- **Assigned task**:
Exactly the lines from the beginning of the material to the line with "Method: ONCVPSP 4.0.1.1" are to be repeated, both ends included.

>>>>

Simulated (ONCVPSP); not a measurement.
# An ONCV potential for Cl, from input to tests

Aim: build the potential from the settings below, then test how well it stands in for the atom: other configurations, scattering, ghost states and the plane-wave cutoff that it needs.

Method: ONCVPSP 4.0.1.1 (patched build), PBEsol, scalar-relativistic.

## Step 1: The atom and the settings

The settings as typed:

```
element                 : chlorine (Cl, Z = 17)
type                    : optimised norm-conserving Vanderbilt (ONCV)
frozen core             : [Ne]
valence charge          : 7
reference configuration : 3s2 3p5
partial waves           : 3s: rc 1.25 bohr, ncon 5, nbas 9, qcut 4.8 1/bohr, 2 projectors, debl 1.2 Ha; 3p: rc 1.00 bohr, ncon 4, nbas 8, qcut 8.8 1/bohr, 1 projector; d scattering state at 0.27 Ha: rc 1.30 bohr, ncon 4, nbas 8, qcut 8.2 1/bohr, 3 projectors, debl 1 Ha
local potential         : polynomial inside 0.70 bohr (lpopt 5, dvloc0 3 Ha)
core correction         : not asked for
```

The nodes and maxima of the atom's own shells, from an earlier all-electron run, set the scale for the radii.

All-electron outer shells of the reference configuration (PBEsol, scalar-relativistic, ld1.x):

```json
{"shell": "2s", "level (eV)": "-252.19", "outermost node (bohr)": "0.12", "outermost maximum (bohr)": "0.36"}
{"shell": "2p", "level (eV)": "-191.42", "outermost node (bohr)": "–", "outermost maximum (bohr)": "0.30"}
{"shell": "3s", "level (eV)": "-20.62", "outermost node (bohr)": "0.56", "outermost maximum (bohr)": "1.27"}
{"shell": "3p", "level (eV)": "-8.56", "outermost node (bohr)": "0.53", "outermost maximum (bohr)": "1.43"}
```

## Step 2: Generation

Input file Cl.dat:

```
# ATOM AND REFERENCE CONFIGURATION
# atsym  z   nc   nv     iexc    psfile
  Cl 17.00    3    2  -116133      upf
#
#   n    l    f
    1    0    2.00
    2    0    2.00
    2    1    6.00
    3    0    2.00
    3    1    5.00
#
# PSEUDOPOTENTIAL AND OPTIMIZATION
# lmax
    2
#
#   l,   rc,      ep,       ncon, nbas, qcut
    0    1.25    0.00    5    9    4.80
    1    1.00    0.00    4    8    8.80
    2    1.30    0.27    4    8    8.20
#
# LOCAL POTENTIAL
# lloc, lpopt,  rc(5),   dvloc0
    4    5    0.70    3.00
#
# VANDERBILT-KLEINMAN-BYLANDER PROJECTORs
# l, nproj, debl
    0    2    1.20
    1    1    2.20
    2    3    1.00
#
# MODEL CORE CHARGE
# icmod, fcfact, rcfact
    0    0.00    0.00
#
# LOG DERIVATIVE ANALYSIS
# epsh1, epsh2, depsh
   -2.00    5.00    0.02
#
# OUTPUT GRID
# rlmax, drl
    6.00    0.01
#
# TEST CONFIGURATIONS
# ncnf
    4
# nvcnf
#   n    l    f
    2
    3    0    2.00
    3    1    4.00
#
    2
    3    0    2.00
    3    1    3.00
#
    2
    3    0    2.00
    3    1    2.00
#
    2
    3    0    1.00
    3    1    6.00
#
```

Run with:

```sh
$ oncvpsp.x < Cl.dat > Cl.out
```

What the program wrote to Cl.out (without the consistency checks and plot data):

<<<<

- **Problem solution**:
Simulated (ONCVPSP); not a measurement.
# An ONCV potential for Cl, from input to tests

Aim: build the potential from the settings below, then test how well it stands in for the atom: other configurations, scattering, ghost states and the plane-wave cutoff that it needs.

Method: ONCVPSP 4.0.1.1 (patched build), PBEsol, scalar-relativistic.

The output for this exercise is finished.